• **ACTIVITY**:
Could you return the data below exactly as it appears?

• **EXCERPTED RECORDS**:
-- -- --
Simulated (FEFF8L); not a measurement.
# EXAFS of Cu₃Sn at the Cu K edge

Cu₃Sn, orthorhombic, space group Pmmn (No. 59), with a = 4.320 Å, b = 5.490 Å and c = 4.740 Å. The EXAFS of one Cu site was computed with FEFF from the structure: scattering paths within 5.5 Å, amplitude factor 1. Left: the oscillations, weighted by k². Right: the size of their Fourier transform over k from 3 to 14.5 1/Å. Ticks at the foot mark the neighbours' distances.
-- -- --

• **ANSWER BOX**:
Simulated (FEFF8L); not a measurement.
# EXAFS of Cu₃Sn at the Cu K edge

Cu₃Sn, orthorhombic, space group Pmmn (No. 59), with a = 4.320 Å, b = 5.490 Å and c = 4.740 Å. The EXAFS of one Cu site was computed with FEFF from the structure: scattering paths within 5.5 Å, amplitude factor 1. Left: the oscillations, weighted by k². Right: the size of their Fourier transform over k from 3 to 14.5 1/Å. Ticks at the foot mark the neighbours' distances.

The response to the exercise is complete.